**** Data for review
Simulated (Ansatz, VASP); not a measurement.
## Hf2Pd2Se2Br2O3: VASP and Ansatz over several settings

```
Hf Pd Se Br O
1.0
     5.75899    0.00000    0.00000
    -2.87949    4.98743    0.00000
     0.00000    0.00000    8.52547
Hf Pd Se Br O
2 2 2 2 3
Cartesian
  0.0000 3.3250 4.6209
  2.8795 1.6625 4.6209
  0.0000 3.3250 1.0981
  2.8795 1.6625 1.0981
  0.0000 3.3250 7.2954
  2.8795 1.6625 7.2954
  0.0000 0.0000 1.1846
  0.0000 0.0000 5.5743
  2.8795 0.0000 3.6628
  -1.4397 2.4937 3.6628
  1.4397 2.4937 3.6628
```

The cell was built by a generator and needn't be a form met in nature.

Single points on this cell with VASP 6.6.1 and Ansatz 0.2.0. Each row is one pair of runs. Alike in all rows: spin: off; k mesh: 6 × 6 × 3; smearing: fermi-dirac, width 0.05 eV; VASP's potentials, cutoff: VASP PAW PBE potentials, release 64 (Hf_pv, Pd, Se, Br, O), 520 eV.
********

__Work item__
Write the opening line of the data above and every line after it, exactly, stopping once you have written the line with "The cell was".

__Reply__
Simulated (Ansatz, VASP); not a measurement.
## Hf2Pd2Se2Br2O3: VASP and Ansatz over several settings

```
Hf Pd Se Br O
1.0
     5.75899    0.00000    0.00000
    -2.87949    4.98743    0.00000
     0.00000    0.00000    8.52547
Hf Pd Se Br O
2 2 2 2 3
Cartesian
  0.0000 3.3250 4.6209
  2.8795 1.6625 4.6209
  0.0000 3.3250 1.0981
  2.8795 1.6625 1.0981
  0.0000 3.3250 7.2954
  2.8795 1.6625 7.2954
  0.0000 0.0000 1.1846
  0.0000 0.0000 5.5743
  2.8795 0.0000 3.6628
  -1.4397 2.4937 3.6628
  1.4397 2.4937 3.6628
```

The cell was built by a generator and needn't be a form met in nature.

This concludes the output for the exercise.